#### REQUIREMENT
Transcribe, verbatim, every line from the start of the entries through the line that contains "Ansatz 0.2.0, Gaussian"; include both boundary lines and omit all others.

++++ SOURCE INFORMATION ++++

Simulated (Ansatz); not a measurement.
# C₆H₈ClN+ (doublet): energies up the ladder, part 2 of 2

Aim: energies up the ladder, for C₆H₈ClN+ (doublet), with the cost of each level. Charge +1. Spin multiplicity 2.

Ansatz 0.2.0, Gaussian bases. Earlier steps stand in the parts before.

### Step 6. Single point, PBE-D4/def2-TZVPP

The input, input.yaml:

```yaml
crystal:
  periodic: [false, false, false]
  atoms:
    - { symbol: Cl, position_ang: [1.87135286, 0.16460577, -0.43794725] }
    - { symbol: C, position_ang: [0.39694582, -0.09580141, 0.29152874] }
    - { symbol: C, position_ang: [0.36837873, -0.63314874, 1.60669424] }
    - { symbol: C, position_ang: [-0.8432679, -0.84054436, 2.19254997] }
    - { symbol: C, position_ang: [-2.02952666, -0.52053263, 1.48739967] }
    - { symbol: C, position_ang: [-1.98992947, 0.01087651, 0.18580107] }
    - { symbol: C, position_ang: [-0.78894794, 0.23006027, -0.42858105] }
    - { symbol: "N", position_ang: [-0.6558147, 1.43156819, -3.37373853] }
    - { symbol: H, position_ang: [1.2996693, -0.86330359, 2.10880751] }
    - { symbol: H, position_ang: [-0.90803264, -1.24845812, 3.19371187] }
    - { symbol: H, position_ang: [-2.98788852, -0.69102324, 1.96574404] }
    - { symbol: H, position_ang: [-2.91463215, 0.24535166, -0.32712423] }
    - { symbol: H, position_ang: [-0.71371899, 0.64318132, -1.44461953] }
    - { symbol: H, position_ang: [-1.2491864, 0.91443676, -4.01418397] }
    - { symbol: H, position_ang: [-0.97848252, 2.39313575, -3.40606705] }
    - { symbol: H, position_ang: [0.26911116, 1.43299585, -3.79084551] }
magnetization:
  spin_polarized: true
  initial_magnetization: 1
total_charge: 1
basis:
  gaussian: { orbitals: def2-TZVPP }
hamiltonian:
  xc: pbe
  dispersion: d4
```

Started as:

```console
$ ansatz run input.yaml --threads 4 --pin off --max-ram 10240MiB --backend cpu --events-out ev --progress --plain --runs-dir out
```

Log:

++++

#### TASK ANSWER
Simulated (Ansatz); not a measurement.
# C₆H₈ClN+ (doublet): energies up the ladder, part 2 of 2

Aim: energies up the ladder, for C₆H₈ClN+ (doublet), with the cost of each level. Charge +1. Spin multiplicity 2.

Ansatz 0.2.0, Gaussian bases. Earlier steps stand in the parts before.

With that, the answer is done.